====

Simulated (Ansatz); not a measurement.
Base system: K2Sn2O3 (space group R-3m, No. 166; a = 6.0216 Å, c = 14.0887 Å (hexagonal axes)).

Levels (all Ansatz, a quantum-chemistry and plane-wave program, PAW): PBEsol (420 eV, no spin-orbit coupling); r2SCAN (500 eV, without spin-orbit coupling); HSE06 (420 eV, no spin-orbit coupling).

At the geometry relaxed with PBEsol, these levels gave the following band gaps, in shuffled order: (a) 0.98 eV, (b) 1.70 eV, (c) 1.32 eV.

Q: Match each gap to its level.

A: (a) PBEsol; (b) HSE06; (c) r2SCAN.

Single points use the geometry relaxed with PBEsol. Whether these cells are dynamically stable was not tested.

====

Requirement
Return, word for word, the lines of the data above from the line with "Base system: K2Sn2O3" through the line with "A: (a) PBEsol; (b) HSE06; (c) r2SCAN.", inclusive.

Your solution
Base system: K2Sn2O3 (space group R-3m, No. 166; a = 6.0216 Å, c = 14.0887 Å (hexagonal axes)).

Levels (all Ansatz, a quantum-chemistry and plane-wave program, PAW): PBEsol (420 eV, no spin-orbit coupling); r2SCAN (500 eV, without spin-orbit coupling); HSE06 (420 eV, no spin-orbit coupling).

At the geometry relaxed with PBEsol, these levels gave the following band gaps, in shuffled order: (a) 0.98 eV, (b) 1.70 eV, (c) 1.32 eV.

Q: Match each gap to its level.

A: (a) PBEsol; (b) HSE06; (c) r2SCAN.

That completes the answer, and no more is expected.